(INFORMATION SHOWN)

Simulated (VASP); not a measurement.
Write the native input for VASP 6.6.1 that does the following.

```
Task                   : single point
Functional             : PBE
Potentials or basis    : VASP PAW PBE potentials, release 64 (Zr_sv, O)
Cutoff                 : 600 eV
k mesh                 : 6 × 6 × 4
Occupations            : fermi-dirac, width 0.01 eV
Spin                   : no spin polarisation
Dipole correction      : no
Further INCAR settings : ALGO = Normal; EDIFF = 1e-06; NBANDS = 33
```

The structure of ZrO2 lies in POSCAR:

(End INFORMATION SHOWN)

### ASSIGNMENT
Copy the data exactly as it was presented.

### ANSWER AREA
Simulated (VASP); not a measurement.
Write the native input for VASP 6.6.1 that does the following.

```
Task                   : single point
Functional             : PBE
Potentials or basis    : VASP PAW PBE potentials, release 64 (Zr_sv, O)
Cutoff                 : 600 eV
k mesh                 : 6 × 6 × 4
Occupations            : fermi-dirac, width 0.01 eV
Spin                   : no spin polarisation
Dipole correction      : no
Further INCAR settings : ALGO = Normal; EDIFF = 1e-06; NBANDS = 33
```

The structure of ZrO2 lies in POSCAR:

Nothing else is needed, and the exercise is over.